Required action: Your task is to write out all of the records once more, exactly.

---- Records provided
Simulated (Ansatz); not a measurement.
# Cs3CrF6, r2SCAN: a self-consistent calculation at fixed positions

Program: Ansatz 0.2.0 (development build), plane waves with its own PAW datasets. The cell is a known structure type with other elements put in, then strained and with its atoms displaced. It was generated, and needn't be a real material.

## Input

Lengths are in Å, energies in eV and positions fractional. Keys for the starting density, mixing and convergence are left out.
--------

Answer box:
Simulated (Ansatz); not a measurement.
# Cs3CrF6, r2SCAN: a self-consistent calculation at fixed positions

Program: Ansatz 0.2.0 (development build), plane waves with its own PAW datasets. The cell is a known structure type with other elements put in, then strained and with its atoms displaced. It was generated, and needn't be a real material.

## Input

Lengths are in Å, energies in eV and positions fractional. Keys for the starting density, mixing and convergence are left out.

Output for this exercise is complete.